* [EXTRACTED MATERIAL]:
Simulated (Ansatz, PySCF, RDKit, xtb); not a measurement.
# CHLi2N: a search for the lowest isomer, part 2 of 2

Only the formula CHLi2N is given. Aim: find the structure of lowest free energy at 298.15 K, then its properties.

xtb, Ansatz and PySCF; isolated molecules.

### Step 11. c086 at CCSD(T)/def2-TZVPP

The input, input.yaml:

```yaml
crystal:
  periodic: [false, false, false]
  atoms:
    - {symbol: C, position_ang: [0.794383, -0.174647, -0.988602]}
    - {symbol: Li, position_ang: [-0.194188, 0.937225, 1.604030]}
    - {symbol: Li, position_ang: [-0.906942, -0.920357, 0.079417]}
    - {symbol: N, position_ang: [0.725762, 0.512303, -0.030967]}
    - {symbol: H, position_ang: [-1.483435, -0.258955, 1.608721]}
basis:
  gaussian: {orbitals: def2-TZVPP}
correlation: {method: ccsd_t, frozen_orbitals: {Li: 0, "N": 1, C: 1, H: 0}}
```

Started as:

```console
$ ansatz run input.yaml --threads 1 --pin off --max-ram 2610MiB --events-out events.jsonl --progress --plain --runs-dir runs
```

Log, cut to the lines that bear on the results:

* [ASSIGNED TASK]:
Copy the listing in full, and keep every word exactly as it is.

* [RESPONSE]:
Simulated (Ansatz, PySCF, RDKit, xtb); not a measurement.
# CHLi2N: a search for the lowest isomer, part 2 of 2

Only the formula CHLi2N is given. Aim: find the structure of lowest free energy at 298.15 K, then its properties.

xtb, Ansatz and PySCF; isolated molecules.

### Step 11. c086 at CCSD(T)/def2-TZVPP

The input, input.yaml:

```yaml
crystal:
  periodic: [false, false, false]
  atoms:
    - {symbol: C, position_ang: [0.794383, -0.174647, -0.988602]}
    - {symbol: Li, position_ang: [-0.194188, 0.937225, 1.604030]}
    - {symbol: Li, position_ang: [-0.906942, -0.920357, 0.079417]}
    - {symbol: N, position_ang: [0.725762, 0.512303, -0.030967]}
    - {symbol: H, position_ang: [-1.483435, -0.258955, 1.608721]}
basis:
  gaussian: {orbitals: def2-TZVPP}
correlation: {method: ccsd_t, frozen_orbitals: {Li: 0, "N": 1, C: 1, H: 0}}
```

Started as:

```console
$ ansatz run input.yaml --threads 1 --pin off --max-ram 2610MiB --events-out events.jsonl --progress --plain --runs-dir runs
```

Log, cut to the lines that bear on the results:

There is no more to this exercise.